LISTED ENTRIES -
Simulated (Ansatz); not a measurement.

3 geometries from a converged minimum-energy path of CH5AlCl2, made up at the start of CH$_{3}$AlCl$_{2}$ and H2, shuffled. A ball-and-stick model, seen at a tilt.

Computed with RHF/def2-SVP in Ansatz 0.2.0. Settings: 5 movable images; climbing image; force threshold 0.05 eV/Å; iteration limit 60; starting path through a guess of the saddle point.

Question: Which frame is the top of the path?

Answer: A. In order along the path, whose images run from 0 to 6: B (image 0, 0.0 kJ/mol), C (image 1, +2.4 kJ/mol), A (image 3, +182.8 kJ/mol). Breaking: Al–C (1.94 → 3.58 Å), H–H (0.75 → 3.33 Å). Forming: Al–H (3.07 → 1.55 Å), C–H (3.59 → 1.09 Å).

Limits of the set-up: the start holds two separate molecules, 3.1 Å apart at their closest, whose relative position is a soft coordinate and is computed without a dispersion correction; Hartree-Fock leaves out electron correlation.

ACTION ITEM - Everything above from the line containing "Question: Which frame is the top of the path?" down to the line containing "Answer: A. In" is to be transcribed exactly, with both of those lines included and nothing else added.

YOUR SOLUTION -
Question: Which frame is the top of the path?

Answer: A. In order along the path, whose images run from 0 to 6: B (image 0, 0.0 kJ/mol), C (image 1, +2.4 kJ/mol), A (image 3, +182.8 kJ/mol). Breaking: Al–C (1.94 → 3.58 Å), H–H (0.75 → 3.33 Å). Forming: Al–H (3.07 → 1.55 Å), C–H (3.59 → 1.09 Å).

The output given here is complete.